** Data records follows **
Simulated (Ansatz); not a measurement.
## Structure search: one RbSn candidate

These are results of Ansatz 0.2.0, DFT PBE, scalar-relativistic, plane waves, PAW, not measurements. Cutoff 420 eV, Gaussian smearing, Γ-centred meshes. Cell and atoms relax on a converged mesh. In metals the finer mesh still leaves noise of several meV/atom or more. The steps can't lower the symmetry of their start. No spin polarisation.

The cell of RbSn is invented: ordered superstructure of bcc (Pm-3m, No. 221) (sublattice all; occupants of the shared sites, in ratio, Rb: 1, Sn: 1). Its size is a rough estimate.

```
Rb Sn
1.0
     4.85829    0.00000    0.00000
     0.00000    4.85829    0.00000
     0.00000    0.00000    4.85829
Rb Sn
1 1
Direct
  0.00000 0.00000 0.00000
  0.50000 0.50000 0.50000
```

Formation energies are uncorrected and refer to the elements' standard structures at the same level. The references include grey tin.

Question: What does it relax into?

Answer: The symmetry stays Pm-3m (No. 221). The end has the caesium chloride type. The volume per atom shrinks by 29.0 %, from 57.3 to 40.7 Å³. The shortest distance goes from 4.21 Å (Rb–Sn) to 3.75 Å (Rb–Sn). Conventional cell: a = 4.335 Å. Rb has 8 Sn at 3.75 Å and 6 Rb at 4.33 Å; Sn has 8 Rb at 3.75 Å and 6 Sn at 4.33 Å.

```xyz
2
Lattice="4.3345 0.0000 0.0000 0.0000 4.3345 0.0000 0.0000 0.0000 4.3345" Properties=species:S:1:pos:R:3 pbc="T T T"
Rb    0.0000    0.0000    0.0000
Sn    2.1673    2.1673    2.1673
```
** End of Data records **

**Requirement:** Each line of the data is to be transcribed exactly.

**Answer box:**
Simulated (Ansatz); not a measurement.
## Structure search: one RbSn candidate

These are results of Ansatz 0.2.0, DFT PBE, scalar-relativistic, plane waves, PAW, not measurements. Cutoff 420 eV, Gaussian smearing, Γ-centred meshes. Cell and atoms relax on a converged mesh. In metals the finer mesh still leaves noise of several meV/atom or more. The steps can't lower the symmetry of their start. No spin polarisation.

The cell of RbSn is invented: ordered superstructure of bcc (Pm-3m, No. 221) (sublattice all; occupants of the shared sites, in ratio, Rb: 1, Sn: 1). Its size is a rough estimate.

```
Rb Sn
1.0
     4.85829    0.00000    0.00000
     0.00000    4.85829    0.00000
     0.00000    0.00000    4.85829
Rb Sn
1 1
Direct
  0.00000 0.00000 0.00000
  0.50000 0.50000 0.50000
```

Formation energies are uncorrected and refer to the elements' standard structures at the same level. The references include grey tin.

Question: What does it relax into?

Answer: The symmetry stays Pm-3m (No. 221). The end has the caesium chloride type. The volume per atom shrinks by 29.0 %, from 57.3 to 40.7 Å³. The shortest distance goes from 4.21 Å (Rb–Sn) to 3.75 Å (Rb–Sn). Conventional cell: a = 4.335 Å. Rb has 8 Sn at 3.75 Å and 6 Rb at 4.33 Å; Sn has 8 Rb at 3.75 Å and 6 Sn at 4.33 Å.

```xyz
2
Lattice="4.3345 0.0000 0.0000 0.0000 4.3345 0.0000 0.0000 0.0000 4.3345" Properties=species:S:1:pos:R:3 pbc="T T T"
Rb    0.0000    0.0000    0.0000
Sn    2.1673    2.1673    2.1673
```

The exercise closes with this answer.